** Provided data **
━━━━━━━━━━━━━━━━━━━━━━━━━━━━━━

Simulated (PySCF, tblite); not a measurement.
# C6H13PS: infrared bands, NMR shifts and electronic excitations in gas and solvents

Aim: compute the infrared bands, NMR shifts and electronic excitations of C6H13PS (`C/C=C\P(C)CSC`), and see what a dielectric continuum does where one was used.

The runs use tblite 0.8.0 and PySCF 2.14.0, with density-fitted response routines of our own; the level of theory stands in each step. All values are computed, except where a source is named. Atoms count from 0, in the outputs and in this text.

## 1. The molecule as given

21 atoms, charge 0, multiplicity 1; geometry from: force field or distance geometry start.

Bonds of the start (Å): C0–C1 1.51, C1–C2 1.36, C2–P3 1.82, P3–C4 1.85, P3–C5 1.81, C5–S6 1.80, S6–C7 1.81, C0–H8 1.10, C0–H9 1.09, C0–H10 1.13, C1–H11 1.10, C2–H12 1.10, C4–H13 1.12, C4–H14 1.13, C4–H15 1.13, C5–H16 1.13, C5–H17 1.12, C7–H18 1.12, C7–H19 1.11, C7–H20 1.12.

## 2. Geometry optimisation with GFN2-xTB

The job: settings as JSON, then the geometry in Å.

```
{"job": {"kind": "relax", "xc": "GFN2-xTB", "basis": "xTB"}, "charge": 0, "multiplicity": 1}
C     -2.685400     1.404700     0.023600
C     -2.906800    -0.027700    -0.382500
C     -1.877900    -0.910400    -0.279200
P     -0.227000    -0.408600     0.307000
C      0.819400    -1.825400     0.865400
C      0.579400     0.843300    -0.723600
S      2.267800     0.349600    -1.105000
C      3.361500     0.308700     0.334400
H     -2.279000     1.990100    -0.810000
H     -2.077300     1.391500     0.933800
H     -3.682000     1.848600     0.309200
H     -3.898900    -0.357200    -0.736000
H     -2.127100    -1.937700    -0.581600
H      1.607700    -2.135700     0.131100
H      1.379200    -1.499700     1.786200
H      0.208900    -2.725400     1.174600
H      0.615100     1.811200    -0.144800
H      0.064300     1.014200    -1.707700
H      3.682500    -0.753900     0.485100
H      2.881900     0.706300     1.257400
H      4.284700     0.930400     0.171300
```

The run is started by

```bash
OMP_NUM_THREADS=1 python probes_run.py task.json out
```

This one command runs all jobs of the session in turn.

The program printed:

━━━━━━━━━━━━━━━━━━━━━━━━━━━━━━

Each line from the start of the listing through the line with "Bonds of the" is to be restated verbatim, both ends included.

** Exercise output **
Simulated (PySCF, tblite); not a measurement.
# C6H13PS: infrared bands, NMR shifts and electronic excitations in gas and solvents

Aim: compute the infrared bands, NMR shifts and electronic excitations of C6H13PS (`C/C=C\P(C)CSC`), and see what a dielectric continuum does where one was used.

The runs use tblite 0.8.0 and PySCF 2.14.0, with density-fitted response routines of our own; the level of theory stands in each step. All values are computed, except where a source is named. Atoms count from 0, in the outputs and in this text.

## 1. The molecule as given

21 atoms, charge 0, multiplicity 1; geometry from: force field or distance geometry start.

Bonds of the start (Å): C0–C1 1.51, C1–C2 1.36, C2–P3 1.82, P3–C4 1.85, P3–C5 1.81, C5–S6 1.80, S6–C7 1.81, C0–H8 1.10, C0–H9 1.09, C0–H10 1.13, C1–H11 1.10, C2–H12 1.10, C4–H13 1.12, C4–H14 1.13, C4–H15 1.13, C5–H16 1.13, C5–H17 1.12, C7–H18 1.12, C7–H19 1.11, C7–H20 1.12.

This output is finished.